* Record excerpts:
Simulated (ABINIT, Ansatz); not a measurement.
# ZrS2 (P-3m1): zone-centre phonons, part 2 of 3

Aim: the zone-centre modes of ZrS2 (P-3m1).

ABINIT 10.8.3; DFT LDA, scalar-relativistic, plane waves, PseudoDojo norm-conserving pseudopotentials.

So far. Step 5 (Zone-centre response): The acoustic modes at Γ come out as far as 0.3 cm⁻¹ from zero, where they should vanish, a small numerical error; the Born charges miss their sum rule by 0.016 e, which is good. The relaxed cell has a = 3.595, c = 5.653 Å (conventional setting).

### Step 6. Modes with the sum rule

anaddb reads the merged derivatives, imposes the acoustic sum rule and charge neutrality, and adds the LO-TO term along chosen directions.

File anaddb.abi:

* Assigned task: Restate the entries above, keeping every word intact.

* Your response:
Simulated (ABINIT, Ansatz); not a measurement.
# ZrS2 (P-3m1): zone-centre phonons, part 2 of 3

Aim: the zone-centre modes of ZrS2 (P-3m1).

ABINIT 10.8.3; DFT LDA, scalar-relativistic, plane waves, PseudoDojo norm-conserving pseudopotentials.

So far. Step 5 (Zone-centre response): The acoustic modes at Γ come out as far as 0.3 cm⁻¹ from zero, where they should vanish, a small numerical error; the Born charges miss their sum rule by 0.016 e, which is good. The relaxed cell has a = 3.595, c = 5.653 Å (conventional setting).

### Step 6. Modes with the sum rule

anaddb reads the merged derivatives, imposes the acoustic sum rule and charge neutrality, and adds the LO-TO term along chosen directions.

File anaddb.abi:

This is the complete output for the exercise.